■ WORK REQUEST ■
Those lines of the material below that fall between its first line and the line with "Spin state reached: ferromagnetic", both included, are to be repeated exactly.

───

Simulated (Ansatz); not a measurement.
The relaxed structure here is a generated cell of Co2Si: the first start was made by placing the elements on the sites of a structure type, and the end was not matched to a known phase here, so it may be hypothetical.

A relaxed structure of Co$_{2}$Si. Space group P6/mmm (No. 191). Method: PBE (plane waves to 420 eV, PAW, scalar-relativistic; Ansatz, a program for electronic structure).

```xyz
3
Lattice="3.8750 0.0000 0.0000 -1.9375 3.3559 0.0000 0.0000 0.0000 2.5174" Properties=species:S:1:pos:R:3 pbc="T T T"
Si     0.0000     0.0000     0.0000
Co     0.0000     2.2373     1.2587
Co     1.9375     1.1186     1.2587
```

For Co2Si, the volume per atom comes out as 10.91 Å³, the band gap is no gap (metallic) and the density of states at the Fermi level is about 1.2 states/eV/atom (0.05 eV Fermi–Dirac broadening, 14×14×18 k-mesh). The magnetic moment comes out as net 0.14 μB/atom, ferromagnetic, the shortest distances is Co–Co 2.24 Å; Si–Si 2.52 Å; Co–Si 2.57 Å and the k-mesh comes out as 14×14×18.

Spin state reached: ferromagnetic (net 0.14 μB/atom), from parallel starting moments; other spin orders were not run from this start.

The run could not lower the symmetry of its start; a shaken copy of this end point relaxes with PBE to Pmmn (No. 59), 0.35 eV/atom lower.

───

■ ANSWER BOX ■
Simulated (Ansatz); not a measurement.
The relaxed structure here is a generated cell of Co2Si: the first start was made by placing the elements on the sites of a structure type, and the end was not matched to a known phase here, so it may be hypothetical.

A relaxed structure of Co$_{2}$Si. Space group P6/mmm (No. 191). Method: PBE (plane waves to 420 eV, PAW, scalar-relativistic; Ansatz, a program for electronic structure).

```xyz
3
Lattice="3.8750 0.0000 0.0000 -1.9375 3.3559 0.0000 0.0000 0.0000 2.5174" Properties=species:S:1:pos:R:3 pbc="T T T"
Si     0.0000     0.0000     0.0000
Co     0.0000     2.2373     1.2587
Co     1.9375     1.1186     1.2587
```

For Co2Si, the volume per atom comes out as 10.91 Å³, the band gap is no gap (metallic) and the density of states at the Fermi level is about 1.2 states/eV/atom (0.05 eV Fermi–Dirac broadening, 14×14×18 k-mesh). The magnetic moment comes out as net 0.14 μB/atom, ferromagnetic, the shortest distances is Co–Co 2.24 Å; Si–Si 2.52 Å; Co–Si 2.57 Å and the k-mesh comes out as 14×14×18.

Spin state reached: ferromagnetic (net 0.14 μB/atom), from parallel starting moments; other spin orders were not run from this start.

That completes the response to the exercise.